··········
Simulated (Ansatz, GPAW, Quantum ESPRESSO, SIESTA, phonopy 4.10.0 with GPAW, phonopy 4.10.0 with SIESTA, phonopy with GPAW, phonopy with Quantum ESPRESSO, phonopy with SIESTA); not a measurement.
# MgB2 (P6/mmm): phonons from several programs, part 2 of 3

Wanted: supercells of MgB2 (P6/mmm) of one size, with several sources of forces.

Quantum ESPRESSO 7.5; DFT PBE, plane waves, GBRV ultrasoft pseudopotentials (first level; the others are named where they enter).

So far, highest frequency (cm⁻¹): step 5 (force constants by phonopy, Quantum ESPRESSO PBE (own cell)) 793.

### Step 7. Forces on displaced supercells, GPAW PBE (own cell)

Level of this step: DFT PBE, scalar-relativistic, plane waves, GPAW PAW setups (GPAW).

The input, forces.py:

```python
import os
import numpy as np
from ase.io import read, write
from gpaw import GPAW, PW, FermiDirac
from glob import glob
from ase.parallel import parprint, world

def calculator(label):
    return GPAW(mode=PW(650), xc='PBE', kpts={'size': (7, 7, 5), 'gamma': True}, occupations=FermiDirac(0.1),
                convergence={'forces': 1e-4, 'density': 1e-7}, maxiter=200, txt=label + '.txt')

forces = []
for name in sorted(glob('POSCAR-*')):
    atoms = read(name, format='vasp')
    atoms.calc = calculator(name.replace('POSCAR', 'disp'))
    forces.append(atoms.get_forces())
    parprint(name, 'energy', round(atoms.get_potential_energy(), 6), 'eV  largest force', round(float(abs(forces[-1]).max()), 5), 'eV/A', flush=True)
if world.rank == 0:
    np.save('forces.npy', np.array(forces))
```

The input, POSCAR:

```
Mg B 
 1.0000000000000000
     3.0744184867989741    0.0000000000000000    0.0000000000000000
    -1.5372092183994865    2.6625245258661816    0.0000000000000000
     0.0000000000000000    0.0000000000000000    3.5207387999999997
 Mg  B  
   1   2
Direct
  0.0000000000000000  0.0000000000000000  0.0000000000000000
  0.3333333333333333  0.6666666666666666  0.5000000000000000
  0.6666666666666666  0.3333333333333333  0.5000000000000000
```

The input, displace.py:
··········

# WORK ORDER
Above are the records. Copy the lines beginning at the one that has "Wanted: supercells of" and ending with the one that has "Quantum ESPRESSO 7.5;", unchanged.

# EXERCISE ANSWER
Wanted: supercells of MgB2 (P6/mmm) of one size, with several sources of forces.

Quantum ESPRESSO 7.5; DFT PBE, plane waves, GBRV ultrasoft pseudopotentials (first level; the others are named where they enter).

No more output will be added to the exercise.